- Requirement
Starting with the first line and ending with the line that holds "GeSiH6O: 9 atoms, total", repeat the material exactly.

────

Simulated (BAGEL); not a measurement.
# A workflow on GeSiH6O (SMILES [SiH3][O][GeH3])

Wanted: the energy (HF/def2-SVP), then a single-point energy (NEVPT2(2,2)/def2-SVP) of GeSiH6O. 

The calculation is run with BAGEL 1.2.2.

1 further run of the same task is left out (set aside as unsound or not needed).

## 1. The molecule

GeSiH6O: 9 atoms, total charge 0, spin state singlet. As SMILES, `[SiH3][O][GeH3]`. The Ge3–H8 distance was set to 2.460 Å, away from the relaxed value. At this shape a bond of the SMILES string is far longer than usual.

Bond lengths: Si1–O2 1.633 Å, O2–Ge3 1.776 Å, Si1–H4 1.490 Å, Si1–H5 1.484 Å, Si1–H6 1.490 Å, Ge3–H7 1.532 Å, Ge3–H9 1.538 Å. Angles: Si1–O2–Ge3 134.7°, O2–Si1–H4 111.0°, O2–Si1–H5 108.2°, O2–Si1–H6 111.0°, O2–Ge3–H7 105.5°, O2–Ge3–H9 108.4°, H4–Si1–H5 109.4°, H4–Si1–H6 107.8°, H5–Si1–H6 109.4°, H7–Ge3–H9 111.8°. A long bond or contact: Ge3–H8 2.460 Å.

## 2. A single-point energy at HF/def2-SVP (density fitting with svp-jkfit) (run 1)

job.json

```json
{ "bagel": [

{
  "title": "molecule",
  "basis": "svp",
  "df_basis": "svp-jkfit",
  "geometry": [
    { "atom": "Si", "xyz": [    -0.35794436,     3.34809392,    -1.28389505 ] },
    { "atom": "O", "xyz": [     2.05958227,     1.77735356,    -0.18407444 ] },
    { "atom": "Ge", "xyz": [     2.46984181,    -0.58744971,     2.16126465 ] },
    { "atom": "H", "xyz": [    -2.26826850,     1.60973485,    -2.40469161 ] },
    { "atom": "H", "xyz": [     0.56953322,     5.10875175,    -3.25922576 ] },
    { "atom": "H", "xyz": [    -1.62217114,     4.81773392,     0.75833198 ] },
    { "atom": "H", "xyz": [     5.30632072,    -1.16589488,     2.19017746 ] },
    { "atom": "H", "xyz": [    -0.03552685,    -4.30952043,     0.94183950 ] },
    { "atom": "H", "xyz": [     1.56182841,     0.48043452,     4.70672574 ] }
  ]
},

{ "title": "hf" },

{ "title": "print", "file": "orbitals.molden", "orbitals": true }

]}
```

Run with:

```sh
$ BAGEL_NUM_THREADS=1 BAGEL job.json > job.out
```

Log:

────

- Exercise solution
Simulated (BAGEL); not a measurement.
# A workflow on GeSiH6O (SMILES [SiH3][O][GeH3])

Wanted: the energy (HF/def2-SVP), then a single-point energy (NEVPT2(2,2)/def2-SVP) of GeSiH6O. 

The calculation is run with BAGEL 1.2.2.

1 further run of the same task is left out (set aside as unsound or not needed).

## 1. The molecule

GeSiH6O: 9 atoms, total charge 0, spin state singlet. As SMILES, `[SiH3][O][GeH3]`. The Ge3–H8 distance was set to 2.460 Å, away from the relaxed value. At this shape a bond of the SMILES string is far longer than usual.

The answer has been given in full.